Every line of the material below, from the top through the line with "Relaxed structures (starts", should be reproduced exactly.

^^^^^^^^

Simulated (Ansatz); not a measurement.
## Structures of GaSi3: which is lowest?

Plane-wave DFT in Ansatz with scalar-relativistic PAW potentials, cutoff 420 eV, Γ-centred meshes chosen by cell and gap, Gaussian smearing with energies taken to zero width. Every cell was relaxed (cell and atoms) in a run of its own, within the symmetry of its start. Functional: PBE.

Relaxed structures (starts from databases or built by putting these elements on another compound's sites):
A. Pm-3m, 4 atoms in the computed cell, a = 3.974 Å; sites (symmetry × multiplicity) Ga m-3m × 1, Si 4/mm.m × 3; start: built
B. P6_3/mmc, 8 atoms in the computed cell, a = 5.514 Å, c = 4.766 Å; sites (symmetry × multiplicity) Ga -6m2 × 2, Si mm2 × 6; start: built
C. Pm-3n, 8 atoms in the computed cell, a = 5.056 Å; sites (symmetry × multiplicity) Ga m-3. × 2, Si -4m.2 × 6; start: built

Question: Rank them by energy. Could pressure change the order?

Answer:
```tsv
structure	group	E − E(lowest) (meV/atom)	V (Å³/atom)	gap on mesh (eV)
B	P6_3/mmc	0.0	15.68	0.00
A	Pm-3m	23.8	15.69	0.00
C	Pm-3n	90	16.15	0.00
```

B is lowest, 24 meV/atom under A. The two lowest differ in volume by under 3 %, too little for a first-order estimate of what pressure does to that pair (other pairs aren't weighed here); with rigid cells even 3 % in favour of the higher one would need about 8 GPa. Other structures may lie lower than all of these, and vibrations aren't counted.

^^^^^^^^

_Written answer_
Simulated (Ansatz); not a measurement.
## Structures of GaSi3: which is lowest?

Plane-wave DFT in Ansatz with scalar-relativistic PAW potentials, cutoff 420 eV, Γ-centred meshes chosen by cell and gap, Gaussian smearing with energies taken to zero width. Every cell was relaxed (cell and atoms) in a run of its own, within the symmetry of its start. Functional: PBE.

Relaxed structures (starts from databases or built by putting these elements on another compound's sites):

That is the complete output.